- Given data
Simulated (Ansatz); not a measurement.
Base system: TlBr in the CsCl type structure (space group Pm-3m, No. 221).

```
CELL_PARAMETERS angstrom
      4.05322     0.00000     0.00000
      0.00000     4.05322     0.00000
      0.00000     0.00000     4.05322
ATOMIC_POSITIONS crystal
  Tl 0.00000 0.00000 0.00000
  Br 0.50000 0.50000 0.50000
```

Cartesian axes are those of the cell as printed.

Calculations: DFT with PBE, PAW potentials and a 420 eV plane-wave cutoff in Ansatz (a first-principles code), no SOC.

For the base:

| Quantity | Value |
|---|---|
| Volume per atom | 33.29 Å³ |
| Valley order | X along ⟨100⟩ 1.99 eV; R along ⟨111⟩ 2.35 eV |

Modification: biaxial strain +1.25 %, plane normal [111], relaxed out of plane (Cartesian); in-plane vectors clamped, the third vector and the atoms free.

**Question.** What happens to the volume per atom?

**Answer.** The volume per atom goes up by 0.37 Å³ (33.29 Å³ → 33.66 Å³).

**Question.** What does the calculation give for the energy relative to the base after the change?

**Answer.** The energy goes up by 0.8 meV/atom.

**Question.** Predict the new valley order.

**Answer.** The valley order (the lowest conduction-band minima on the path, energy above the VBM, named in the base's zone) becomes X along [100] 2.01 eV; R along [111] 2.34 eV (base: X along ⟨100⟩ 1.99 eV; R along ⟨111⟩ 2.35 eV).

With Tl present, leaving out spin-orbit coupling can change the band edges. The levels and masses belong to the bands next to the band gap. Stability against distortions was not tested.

- Required action
In the records above, find the line containing "along ⟨111⟩ 2.35 eV |" and restate word for word every line from the first through that one.

- Response box
Simulated (Ansatz); not a measurement.
Base system: TlBr in the CsCl type structure (space group Pm-3m, No. 221).

```
CELL_PARAMETERS angstrom
      4.05322     0.00000     0.00000
      0.00000     4.05322     0.00000
      0.00000     0.00000     4.05322
ATOMIC_POSITIONS crystal
  Tl 0.00000 0.00000 0.00000
  Br 0.50000 0.50000 0.50000
```

Cartesian axes are those of the cell as printed.

Calculations: DFT with PBE, PAW potentials and a 420 eV plane-wave cutoff in Ansatz (a first-principles code), no SOC.

For the base:

| Quantity | Value |
|---|---|
| Volume per atom | 33.29 Å³ |
| Valley order | X along ⟨100⟩ 1.99 eV; R along ⟨111⟩ 2.35 eV |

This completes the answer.